Return the full listing, keeping every line exactly as it is.

▸ **AVAILABLE DATA**
-=-=-=-=-

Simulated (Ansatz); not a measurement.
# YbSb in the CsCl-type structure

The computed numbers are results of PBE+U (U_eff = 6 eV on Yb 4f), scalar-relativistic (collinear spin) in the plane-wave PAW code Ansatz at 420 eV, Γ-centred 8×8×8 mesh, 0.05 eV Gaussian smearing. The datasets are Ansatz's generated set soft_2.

-=-=-=-=-

▸ **ANSWER BOX**
Simulated (Ansatz); not a measurement.
# YbSb in the CsCl-type structure

The computed numbers are results of PBE+U (U_eff = 6 eV on Yb 4f), scalar-relativistic (collinear spin) in the plane-wave PAW code Ansatz at 420 eV, Γ-centred 8×8×8 mesh, 0.05 eV Gaussian smearing. The datasets are Ansatz's generated set soft_2.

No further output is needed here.